#### WORK INSTRUCTION:
Give back the entries exactly, ending with the "-3.27 | 11.5 |" line.

#### DATASET CONTENT:
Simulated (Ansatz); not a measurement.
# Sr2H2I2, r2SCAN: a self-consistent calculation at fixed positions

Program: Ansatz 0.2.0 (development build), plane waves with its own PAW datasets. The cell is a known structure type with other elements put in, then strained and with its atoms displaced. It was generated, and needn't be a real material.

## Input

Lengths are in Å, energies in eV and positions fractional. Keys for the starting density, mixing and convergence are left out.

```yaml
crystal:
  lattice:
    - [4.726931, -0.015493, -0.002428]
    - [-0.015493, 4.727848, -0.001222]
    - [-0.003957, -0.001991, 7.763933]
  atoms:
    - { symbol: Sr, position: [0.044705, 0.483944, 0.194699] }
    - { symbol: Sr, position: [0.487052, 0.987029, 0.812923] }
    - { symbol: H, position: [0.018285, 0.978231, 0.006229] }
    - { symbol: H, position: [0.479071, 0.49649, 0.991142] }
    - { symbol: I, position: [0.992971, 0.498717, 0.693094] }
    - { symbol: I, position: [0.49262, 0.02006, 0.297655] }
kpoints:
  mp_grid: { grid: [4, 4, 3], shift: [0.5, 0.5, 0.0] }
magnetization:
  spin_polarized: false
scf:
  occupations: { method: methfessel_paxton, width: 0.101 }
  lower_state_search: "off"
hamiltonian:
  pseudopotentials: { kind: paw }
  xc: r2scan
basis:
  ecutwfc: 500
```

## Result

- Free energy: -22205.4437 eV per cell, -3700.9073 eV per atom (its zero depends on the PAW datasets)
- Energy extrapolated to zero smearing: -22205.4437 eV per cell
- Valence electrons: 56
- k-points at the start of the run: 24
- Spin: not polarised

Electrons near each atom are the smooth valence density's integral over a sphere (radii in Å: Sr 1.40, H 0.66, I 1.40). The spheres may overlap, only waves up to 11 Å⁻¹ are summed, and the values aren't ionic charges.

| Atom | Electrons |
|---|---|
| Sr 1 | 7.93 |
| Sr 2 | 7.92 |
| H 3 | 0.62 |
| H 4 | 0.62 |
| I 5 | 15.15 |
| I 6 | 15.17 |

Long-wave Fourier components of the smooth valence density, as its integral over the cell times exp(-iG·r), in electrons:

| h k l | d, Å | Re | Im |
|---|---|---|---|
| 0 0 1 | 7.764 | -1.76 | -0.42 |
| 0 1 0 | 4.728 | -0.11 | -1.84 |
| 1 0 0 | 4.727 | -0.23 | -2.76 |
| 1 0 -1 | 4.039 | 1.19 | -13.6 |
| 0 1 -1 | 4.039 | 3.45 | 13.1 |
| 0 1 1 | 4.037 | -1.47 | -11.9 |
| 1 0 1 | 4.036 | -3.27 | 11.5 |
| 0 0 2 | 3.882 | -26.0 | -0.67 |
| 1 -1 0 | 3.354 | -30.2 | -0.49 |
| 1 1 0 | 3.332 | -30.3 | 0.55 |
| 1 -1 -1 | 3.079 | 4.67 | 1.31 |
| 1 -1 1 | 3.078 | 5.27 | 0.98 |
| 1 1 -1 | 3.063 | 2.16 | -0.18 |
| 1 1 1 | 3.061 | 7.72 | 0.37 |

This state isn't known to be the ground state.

#### TASK OUTPUT:
Simulated (Ansatz); not a measurement.
# Sr2H2I2, r2SCAN: a self-consistent calculation at fixed positions

Program: Ansatz 0.2.0 (development build), plane waves with its own PAW datasets. The cell is a known structure type with other elements put in, then strained and with its atoms displaced. It was generated, and needn't be a real material.

## Input

Lengths are in Å, energies in eV and positions fractional. Keys for the starting density, mixing and convergence are left out.

```yaml
crystal:
  lattice:
    - [4.726931, -0.015493, -0.002428]
    - [-0.015493, 4.727848, -0.001222]
    - [-0.003957, -0.001991, 7.763933]
  atoms:
    - { symbol: Sr, position: [0.044705, 0.483944, 0.194699] }
    - { symbol: Sr, position: [0.487052, 0.987029, 0.812923] }
    - { symbol: H, position: [0.018285, 0.978231, 0.006229] }
    - { symbol: H, position: [0.479071, 0.49649, 0.991142] }
    - { symbol: I, position: [0.992971, 0.498717, 0.693094] }
    - { symbol: I, position: [0.49262, 0.02006, 0.297655] }
kpoints:
  mp_grid: { grid: [4, 4, 3], shift: [0.5, 0.5, 0.0] }
magnetization:
  spin_polarized: false
scf:
  occupations: { method: methfessel_paxton, width: 0.101 }
  lower_state_search: "off"
hamiltonian:
  pseudopotentials: { kind: paw }
  xc: r2scan
basis:
  ecutwfc: 500
```

## Result

- Free energy: -22205.4437 eV per cell, -3700.9073 eV per atom (its zero depends on the PAW datasets)
- Energy extrapolated to zero smearing: -22205.4437 eV per cell
- Valence electrons: 56
- k-points at the start of the run: 24
- Spin: not polarised

Electrons near each atom are the smooth valence density's integral over a sphere (radii in Å: Sr 1.40, H 0.66, I 1.40). The spheres may overlap, only waves up to 11 Å⁻¹ are summed, and the values aren't ionic charges.

| Atom | Electrons |
|---|---|
| Sr 1 | 7.93 |
| Sr 2 | 7.92 |
| H 3 | 0.62 |
| H 4 | 0.62 |
| I 5 | 15.15 |
| I 6 | 15.17 |

Long-wave Fourier components of the smooth valence density, as its integral over the cell times exp(-iG·r), in electrons:

| h k l | d, Å | Re | Im |
|---|---|---|---|
| 0 0 1 | 7.764 | -1.76 | -0.42 |
| 0 1 0 | 4.728 | -0.11 | -1.84 |
| 1 0 0 | 4.727 | -0.23 | -2.76 |
| 1 0 -1 | 4.039 | 1.19 | -13.6 |
| 0 1 -1 | 4.039 | 3.45 | 13.1 |
| 0 1 1 | 4.037 | -1.47 | -11.9 |
| 1 0 1 | 4.036 | -3.27 | 11.5 |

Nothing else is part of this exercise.